Reproduce only the top of the records, down to and including the line containing "Cell: a Materials".

[Extracted entries Boundary: Start]

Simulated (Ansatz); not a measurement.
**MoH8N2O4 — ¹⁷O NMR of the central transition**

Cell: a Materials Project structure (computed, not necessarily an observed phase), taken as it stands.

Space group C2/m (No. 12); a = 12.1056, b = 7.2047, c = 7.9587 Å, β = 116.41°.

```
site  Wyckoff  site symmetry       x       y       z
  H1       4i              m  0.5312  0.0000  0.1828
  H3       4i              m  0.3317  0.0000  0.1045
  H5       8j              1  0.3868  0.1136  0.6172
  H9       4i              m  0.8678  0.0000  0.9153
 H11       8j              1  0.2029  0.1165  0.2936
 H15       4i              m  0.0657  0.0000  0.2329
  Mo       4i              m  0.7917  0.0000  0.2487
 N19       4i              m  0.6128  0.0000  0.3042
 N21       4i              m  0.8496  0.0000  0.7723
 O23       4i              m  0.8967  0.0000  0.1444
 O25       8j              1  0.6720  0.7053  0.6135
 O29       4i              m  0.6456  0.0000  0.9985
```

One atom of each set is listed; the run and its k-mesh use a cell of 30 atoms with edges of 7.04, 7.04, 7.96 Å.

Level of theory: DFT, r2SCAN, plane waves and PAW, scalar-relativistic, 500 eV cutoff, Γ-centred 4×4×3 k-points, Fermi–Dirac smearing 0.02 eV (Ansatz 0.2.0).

[Extracted entries Boundary: End]

§ **Answer section**:
Simulated (Ansatz); not a measurement.
**MoH8N2O4 — ¹⁷O NMR of the central transition**

Cell: a Materials Project structure (computed, not necessarily an observed phase), taken as it stands.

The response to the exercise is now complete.